## REQUIRED ACTION
Taking the listing below, restate word for word each line from the line with "Nothing else is" to the line with "## Step 3: Point (−0.060 Å, −0.099 Å)", ends included, and stop there.

## INFORMATION SHOWN
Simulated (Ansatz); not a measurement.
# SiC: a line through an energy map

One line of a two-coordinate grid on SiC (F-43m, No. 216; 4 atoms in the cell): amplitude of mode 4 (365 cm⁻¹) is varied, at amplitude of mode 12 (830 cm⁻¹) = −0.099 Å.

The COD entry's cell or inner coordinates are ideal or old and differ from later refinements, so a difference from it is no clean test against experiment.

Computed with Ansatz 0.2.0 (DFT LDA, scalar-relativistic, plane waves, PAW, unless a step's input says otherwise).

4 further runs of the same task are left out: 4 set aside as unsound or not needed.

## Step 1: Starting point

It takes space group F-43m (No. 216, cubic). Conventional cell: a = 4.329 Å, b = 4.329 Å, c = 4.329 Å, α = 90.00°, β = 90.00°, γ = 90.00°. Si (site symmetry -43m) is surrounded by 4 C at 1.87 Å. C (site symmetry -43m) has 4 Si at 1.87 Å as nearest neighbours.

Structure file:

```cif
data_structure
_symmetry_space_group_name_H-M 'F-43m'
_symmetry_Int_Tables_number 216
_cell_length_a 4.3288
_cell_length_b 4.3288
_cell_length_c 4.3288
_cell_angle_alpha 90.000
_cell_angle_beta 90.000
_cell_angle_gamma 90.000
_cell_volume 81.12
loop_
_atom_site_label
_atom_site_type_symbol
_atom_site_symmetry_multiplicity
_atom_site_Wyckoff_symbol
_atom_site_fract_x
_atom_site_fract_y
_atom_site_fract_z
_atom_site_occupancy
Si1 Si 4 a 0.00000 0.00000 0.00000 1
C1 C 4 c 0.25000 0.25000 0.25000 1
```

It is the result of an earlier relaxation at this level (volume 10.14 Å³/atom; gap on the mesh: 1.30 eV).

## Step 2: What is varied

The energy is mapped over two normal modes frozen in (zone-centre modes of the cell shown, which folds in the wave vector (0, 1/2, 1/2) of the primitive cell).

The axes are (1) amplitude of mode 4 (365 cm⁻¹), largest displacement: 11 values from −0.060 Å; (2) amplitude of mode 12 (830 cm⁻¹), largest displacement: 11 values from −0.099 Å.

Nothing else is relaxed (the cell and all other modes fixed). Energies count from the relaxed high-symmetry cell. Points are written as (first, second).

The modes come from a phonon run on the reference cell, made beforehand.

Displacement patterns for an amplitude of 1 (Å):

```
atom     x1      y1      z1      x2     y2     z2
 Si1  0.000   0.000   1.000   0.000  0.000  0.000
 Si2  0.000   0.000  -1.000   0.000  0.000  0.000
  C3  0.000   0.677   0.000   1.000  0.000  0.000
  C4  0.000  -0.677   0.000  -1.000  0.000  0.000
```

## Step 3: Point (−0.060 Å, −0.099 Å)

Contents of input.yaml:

## REPLY
Nothing else is relaxed (the cell and all other modes fixed). Energies count from the relaxed high-symmetry cell. Points are written as (first, second).

The modes come from a phonon run on the reference cell, made beforehand.

Displacement patterns for an amplitude of 1 (Å):

```
atom     x1      y1      z1      x2     y2     z2
 Si1  0.000   0.000   1.000   0.000  0.000  0.000
 Si2  0.000   0.000  -1.000   0.000  0.000  0.000
  C3  0.000   0.677   0.000   1.000  0.000  0.000
  C4  0.000  -0.677   0.000  -1.000  0.000  0.000
```

## Step 3: Point (−0.060 Å, −0.099 Å)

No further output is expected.